• _Exercise_: Only these lines are needed: the first line of the entries below through the line with "Predict the total energy from HF/3-21G.", each returned exactly.

• _Data excerpts_:
________

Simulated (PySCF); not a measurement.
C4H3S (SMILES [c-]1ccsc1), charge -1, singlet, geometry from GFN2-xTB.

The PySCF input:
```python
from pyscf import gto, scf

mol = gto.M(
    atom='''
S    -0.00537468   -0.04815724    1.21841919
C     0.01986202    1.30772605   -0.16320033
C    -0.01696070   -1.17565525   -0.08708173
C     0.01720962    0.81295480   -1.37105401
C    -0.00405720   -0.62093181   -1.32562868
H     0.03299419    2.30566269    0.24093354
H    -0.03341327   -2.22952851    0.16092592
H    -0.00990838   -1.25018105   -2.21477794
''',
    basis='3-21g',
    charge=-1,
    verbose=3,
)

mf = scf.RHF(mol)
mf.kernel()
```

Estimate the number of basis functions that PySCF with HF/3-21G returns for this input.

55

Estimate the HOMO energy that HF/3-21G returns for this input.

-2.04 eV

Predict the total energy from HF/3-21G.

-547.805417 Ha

________

• _Problem solution_:
Simulated (PySCF); not a measurement.
C4H3S (SMILES [c-]1ccsc1), charge -1, singlet, geometry from GFN2-xTB.

The PySCF input:
```python
from pyscf import gto, scf

mol = gto.M(
    atom='''
S    -0.00537468   -0.04815724    1.21841919
C     0.01986202    1.30772605   -0.16320033
C    -0.01696070   -1.17565525   -0.08708173
C     0.01720962    0.81295480   -1.37105401
C    -0.00405720   -0.62093181   -1.32562868
H     0.03299419    2.30566269    0.24093354
H    -0.03341327   -2.22952851    0.16092592
H    -0.00990838   -1.25018105   -2.21477794
''',
    basis='3-21g',
    charge=-1,
    verbose=3,
)

mf = scf.RHF(mol)
mf.kernel()
```

Estimate the number of basis functions that PySCF with HF/3-21G returns for this input.

55

Estimate the HOMO energy that HF/3-21G returns for this input.

-2.04 eV

Predict the total energy from HF/3-21G.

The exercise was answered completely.